* * * * * * *

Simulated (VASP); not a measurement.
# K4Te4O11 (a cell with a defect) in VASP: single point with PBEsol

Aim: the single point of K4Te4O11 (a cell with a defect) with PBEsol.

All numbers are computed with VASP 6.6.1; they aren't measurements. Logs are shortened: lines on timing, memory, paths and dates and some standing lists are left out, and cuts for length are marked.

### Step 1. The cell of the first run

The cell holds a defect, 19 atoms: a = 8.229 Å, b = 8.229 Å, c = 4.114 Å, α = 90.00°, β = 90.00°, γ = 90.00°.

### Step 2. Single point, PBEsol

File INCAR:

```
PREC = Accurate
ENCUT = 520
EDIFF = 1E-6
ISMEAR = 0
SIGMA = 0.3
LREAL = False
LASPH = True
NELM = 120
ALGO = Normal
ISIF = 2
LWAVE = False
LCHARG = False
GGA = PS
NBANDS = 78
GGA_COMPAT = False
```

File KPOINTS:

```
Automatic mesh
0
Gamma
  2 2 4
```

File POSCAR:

* * * * * * *

→ WORK INSTRUCTION: Retype, exactly and in full, the lines above from the one containing "# K4Te4O11 (a" through the one containing "Aim: the single".

→ ANSWER SPACE:
# K4Te4O11 (a cell with a defect) in VASP: single point with PBEsol

Aim: the single point of K4Te4O11 (a cell with a defect) with PBEsol.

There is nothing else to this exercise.